------ Excerpted data ------
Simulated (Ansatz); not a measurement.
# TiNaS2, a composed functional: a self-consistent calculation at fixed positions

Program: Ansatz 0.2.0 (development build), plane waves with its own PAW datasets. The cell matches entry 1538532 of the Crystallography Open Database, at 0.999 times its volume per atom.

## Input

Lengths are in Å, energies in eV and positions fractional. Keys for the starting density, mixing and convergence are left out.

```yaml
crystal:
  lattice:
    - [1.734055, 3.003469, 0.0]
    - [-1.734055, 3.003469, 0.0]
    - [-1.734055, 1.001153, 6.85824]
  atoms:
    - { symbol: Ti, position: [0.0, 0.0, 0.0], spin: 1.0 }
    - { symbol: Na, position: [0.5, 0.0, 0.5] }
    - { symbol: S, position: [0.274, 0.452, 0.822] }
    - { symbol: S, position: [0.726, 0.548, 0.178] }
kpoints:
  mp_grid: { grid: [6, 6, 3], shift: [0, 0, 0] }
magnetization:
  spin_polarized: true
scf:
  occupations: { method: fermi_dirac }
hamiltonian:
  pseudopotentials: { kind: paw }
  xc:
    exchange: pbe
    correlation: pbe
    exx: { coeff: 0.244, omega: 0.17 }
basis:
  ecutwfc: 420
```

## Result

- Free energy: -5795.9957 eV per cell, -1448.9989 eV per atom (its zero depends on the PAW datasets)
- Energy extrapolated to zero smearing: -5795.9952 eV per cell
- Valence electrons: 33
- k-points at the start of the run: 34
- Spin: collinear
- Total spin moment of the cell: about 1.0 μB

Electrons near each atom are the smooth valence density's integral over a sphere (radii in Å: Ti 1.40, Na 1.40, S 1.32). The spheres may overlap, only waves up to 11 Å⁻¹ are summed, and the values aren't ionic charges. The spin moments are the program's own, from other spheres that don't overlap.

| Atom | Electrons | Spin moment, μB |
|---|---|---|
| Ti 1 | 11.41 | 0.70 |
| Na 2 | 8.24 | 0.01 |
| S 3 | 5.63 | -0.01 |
------

Exercise: Print, please, the lines above from the very first through the one that holds "8.24 | 0.01 |", both included, word for word and with nothing else.

Response area:
Simulated (Ansatz); not a measurement.
# TiNaS2, a composed functional: a self-consistent calculation at fixed positions

Program: Ansatz 0.2.0 (development build), plane waves with its own PAW datasets. The cell matches entry 1538532 of the Crystallography Open Database, at 0.999 times its volume per atom.

## Input

Lengths are in Å, energies in eV and positions fractional. Keys for the starting density, mixing and convergence are left out.

```yaml
crystal:
  lattice:
    - [1.734055, 3.003469, 0.0]
    - [-1.734055, 3.003469, 0.0]
    - [-1.734055, 1.001153, 6.85824]
  atoms:
    - { symbol: Ti, position: [0.0, 0.0, 0.0], spin: 1.0 }
    - { symbol: Na, position: [0.5, 0.0, 0.5] }
    - { symbol: S, position: [0.274, 0.452, 0.822] }
    - { symbol: S, position: [0.726, 0.548, 0.178] }
kpoints:
  mp_grid: { grid: [6, 6, 3], shift: [0, 0, 0] }
magnetization:
  spin_polarized: true
scf:
  occupations: { method: fermi_dirac }
hamiltonian:
  pseudopotentials: { kind: paw }
  xc:
    exchange: pbe
    correlation: pbe
    exx: { coeff: 0.244, omega: 0.17 }
basis:
  ecutwfc: 420
```

## Result

- Free energy: -5795.9957 eV per cell, -1448.9989 eV per atom (its zero depends on the PAW datasets)
- Energy extrapolated to zero smearing: -5795.9952 eV per cell
- Valence electrons: 33
- k-points at the start of the run: 34
- Spin: collinear
- Total spin moment of the cell: about 1.0 μB

Electrons near each atom are the smooth valence density's integral over a sphere (radii in Å: Ti 1.40, Na 1.40, S 1.32). The spheres may overlap, only waves up to 11 Å⁻¹ are summed, and the values aren't ionic charges. The spin moments are the program's own, from other spheres that don't overlap.

| Atom | Electrons | Spin moment, μB |
|---|---|---|
| Ti 1 | 11.41 | 0.70 |
| Na 2 | 8.24 | 0.01 |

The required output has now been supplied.